RECORDS SUPPLIED
----------------

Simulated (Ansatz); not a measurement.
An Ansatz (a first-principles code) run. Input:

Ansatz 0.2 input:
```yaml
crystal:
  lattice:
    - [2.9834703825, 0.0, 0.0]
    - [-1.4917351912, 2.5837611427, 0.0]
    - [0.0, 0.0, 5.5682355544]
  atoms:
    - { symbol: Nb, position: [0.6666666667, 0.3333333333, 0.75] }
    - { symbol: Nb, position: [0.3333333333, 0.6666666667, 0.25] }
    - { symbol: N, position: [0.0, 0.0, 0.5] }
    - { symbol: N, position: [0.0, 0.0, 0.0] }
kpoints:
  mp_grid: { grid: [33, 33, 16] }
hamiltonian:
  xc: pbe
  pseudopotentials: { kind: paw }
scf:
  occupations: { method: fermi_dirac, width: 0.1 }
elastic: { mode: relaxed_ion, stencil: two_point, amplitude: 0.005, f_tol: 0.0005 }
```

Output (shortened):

----------------

EXERCISE
Line by line, repeat the material precisely.

EXERCISE SOLUTION
Simulated (Ansatz); not a measurement.
An Ansatz (a first-principles code) run. Input:

Ansatz 0.2 input:
```yaml
crystal:
  lattice:
    - [2.9834703825, 0.0, 0.0]
    - [-1.4917351912, 2.5837611427, 0.0]
    - [0.0, 0.0, 5.5682355544]
  atoms:
    - { symbol: Nb, position: [0.6666666667, 0.3333333333, 0.75] }
    - { symbol: Nb, position: [0.3333333333, 0.6666666667, 0.25] }
    - { symbol: N, position: [0.0, 0.0, 0.5] }
    - { symbol: N, position: [0.0, 0.0, 0.0] }
kpoints:
  mp_grid: { grid: [33, 33, 16] }
hamiltonian:
  xc: pbe
  pseudopotentials: { kind: paw }
scf:
  occupations: { method: fermi_dirac, width: 0.1 }
elastic: { mode: relaxed_ion, stencil: two_point, amplitude: 0.005, f_tol: 0.0005 }
```

Output (shortened):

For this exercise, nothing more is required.